**WORK INSTRUCTION**
Write out exactly the first lines of the listing, ending on the line that contains "It was reached".

**EXTRACTED INFORMATION**
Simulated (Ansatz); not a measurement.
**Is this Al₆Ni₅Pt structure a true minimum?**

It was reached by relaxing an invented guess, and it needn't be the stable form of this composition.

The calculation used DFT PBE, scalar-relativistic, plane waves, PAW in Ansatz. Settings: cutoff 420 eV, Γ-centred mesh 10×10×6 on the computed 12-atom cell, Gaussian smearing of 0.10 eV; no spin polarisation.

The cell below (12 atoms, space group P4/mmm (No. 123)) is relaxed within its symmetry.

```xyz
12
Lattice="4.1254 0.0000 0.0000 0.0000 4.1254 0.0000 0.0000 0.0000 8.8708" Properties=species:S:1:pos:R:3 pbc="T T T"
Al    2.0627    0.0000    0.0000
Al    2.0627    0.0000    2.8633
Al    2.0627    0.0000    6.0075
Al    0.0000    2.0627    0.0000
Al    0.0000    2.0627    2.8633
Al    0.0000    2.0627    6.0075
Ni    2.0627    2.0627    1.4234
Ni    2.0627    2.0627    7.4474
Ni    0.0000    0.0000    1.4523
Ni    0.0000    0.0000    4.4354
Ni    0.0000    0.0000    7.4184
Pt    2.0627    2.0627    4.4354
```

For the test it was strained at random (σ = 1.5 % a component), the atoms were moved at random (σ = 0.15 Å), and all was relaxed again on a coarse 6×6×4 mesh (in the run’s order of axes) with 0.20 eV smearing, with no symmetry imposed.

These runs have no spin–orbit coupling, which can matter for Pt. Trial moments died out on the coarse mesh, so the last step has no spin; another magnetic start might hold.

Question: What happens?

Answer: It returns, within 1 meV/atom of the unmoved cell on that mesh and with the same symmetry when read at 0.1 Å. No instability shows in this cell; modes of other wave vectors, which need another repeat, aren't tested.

**TASK SOLUTION**
Simulated (Ansatz); not a measurement.
**Is this Al₆Ni₅Pt structure a true minimum?**

It was reached by relaxing an invented guess, and it needn't be the stable form of this composition.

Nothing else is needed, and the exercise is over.